Go through the data that follows and restate each line exactly as it reads.

=== Begin Enclosure ===

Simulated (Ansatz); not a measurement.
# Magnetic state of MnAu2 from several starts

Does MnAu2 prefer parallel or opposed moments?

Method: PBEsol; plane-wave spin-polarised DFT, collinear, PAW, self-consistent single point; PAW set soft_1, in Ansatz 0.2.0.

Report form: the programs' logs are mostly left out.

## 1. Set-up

=== End Enclosure ===

● YOUR RESPONSE
Simulated (Ansatz); not a measurement.
# Magnetic state of MnAu2 from several starts

Does MnAu2 prefer parallel or opposed moments?

Method: PBEsol; plane-wave spin-polarised DFT, collinear, PAW, self-consistent single point; PAW set soft_1, in Ansatz 0.2.0.

Report form: the programs' logs are mostly left out.

## 1. Set-up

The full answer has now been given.